Action item. Reproduce each of the following records without any deviation.

Material supplied.
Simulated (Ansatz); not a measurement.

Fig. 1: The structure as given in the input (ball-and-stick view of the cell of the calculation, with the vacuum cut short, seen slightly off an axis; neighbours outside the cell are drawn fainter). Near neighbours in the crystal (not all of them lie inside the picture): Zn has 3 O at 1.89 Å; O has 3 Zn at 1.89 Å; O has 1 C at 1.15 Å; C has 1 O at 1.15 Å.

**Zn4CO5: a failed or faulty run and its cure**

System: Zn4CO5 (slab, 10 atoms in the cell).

Response.
Simulated (Ansatz); not a measurement.

Fig. 1: The structure as given in the input (ball-and-stick view of the cell of the calculation, with the vacuum cut short, seen slightly off an axis; neighbours outside the cell are drawn fainter). Near neighbours in the crystal (not all of them lie inside the picture): Zn has 3 O at 1.89 Å; O has 3 Zn at 1.89 Å; O has 1 C at 1.15 Å; C has 1 O at 1.15 Å.

**Zn4CO5: a failed or faulty run and its cure**

System: Zn4CO5 (slab, 10 atoms in the cell).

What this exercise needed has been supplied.